PROVIDED INFORMATION >>
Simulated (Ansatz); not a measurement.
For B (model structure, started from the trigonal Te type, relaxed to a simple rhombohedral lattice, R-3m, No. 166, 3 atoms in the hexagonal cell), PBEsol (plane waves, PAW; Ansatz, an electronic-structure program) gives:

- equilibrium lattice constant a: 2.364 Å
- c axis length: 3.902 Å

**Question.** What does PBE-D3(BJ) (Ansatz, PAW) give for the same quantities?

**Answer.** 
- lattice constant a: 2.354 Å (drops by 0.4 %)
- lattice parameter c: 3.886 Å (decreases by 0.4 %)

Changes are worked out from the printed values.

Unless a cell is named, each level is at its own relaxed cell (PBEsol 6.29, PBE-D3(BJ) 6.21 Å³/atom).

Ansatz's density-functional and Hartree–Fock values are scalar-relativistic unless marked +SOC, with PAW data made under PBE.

ASSIGNMENT >> Could you output each line above exactly as it was given?

PROBLEM SOLUTION >>
Simulated (Ansatz); not a measurement.
For B (model structure, started from the trigonal Te type, relaxed to a simple rhombohedral lattice, R-3m, No. 166, 3 atoms in the hexagonal cell), PBEsol (plane waves, PAW; Ansatz, an electronic-structure program) gives:

- equilibrium lattice constant a: 2.364 Å
- c axis length: 3.902 Å

**Question.** What does PBE-D3(BJ) (Ansatz, PAW) give for the same quantities?

**Answer.** 
- lattice constant a: 2.354 Å (drops by 0.4 %)
- lattice parameter c: 3.886 Å (decreases by 0.4 %)

Changes are worked out from the printed values.

Unless a cell is named, each level is at its own relaxed cell (PBEsol 6.29, PBE-D3(BJ) 6.21 Å³/atom).

Ansatz's density-functional and Hartree–Fock values are scalar-relativistic unless marked +SOC, with PAW data made under PBE.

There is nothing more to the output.